» Extracted records:
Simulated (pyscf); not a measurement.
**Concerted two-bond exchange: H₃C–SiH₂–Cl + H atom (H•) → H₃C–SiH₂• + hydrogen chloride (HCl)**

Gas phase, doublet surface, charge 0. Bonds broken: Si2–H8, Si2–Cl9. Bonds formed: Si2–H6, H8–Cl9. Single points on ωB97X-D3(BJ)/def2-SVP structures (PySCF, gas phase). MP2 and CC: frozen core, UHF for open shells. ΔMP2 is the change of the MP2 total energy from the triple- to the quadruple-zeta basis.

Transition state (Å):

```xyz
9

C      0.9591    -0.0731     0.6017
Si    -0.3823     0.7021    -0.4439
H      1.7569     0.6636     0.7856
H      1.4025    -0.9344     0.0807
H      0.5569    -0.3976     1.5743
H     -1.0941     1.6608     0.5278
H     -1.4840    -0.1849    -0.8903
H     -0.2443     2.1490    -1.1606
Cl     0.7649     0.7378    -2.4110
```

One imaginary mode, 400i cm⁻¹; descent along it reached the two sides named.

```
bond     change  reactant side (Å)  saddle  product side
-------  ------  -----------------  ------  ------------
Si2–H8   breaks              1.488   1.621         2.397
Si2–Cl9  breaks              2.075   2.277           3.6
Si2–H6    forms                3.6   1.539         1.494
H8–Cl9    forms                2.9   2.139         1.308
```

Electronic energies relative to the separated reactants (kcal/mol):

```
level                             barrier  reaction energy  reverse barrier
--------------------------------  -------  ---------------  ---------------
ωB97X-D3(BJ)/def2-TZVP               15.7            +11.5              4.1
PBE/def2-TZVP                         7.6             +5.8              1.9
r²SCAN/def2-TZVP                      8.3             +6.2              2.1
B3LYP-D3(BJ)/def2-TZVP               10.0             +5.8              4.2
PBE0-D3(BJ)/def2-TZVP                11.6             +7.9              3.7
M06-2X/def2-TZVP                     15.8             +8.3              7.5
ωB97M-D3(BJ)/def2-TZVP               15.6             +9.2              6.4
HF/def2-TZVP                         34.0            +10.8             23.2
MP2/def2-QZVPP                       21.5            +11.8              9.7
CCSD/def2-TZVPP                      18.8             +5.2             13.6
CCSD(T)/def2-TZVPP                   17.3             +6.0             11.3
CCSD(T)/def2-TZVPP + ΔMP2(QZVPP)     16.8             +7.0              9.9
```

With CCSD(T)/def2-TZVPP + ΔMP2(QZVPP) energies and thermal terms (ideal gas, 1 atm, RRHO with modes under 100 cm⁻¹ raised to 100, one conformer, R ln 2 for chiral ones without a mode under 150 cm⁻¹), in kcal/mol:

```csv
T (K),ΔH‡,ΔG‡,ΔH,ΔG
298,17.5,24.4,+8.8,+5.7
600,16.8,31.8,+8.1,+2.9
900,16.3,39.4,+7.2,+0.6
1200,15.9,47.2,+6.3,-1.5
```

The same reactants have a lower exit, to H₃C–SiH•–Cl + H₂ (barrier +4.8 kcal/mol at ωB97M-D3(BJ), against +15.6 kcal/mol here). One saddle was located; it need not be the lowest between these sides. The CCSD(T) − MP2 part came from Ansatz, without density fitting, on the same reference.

» Task item:
Restate word for word only the lines running from the beginning of the data to the line holding "hydrogen chloride (HCl)**", both included.

» Task solution:
Simulated (pyscf); not a measurement.
**Concerted two-bond exchange: H₃C–SiH₂–Cl + H atom (H•) → H₃C–SiH₂• + hydrogen chloride (HCl)**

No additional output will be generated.